═══ Information supplied ═══

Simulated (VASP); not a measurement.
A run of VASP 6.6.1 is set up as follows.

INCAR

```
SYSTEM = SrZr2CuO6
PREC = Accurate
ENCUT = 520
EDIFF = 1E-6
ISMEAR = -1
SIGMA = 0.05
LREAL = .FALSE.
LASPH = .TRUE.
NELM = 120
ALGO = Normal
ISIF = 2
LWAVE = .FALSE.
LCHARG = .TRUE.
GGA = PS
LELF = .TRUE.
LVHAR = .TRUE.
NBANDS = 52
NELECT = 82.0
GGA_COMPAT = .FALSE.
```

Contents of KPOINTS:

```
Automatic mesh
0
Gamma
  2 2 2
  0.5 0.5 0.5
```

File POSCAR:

═══

Action item –
Write the data out again. Match it word for word.

Exercise solution –
Simulated (VASP); not a measurement.
A run of VASP 6.6.1 is set up as follows.

INCAR

```
SYSTEM = SrZr2CuO6
PREC = Accurate
ENCUT = 520
EDIFF = 1E-6
ISMEAR = -1
SIGMA = 0.05
LREAL = .FALSE.
LASPH = .TRUE.
NELM = 120
ALGO = Normal
ISIF = 2
LWAVE = .FALSE.
LCHARG = .TRUE.
GGA = PS
LELF = .TRUE.
LVHAR = .TRUE.
NBANDS = 52
NELECT = 82.0
GGA_COMPAT = .FALSE.
```

Contents of KPOINTS:

```
Automatic mesh
0
Gamma
  2 2 2
  0.5 0.5 0.5
```

File POSCAR:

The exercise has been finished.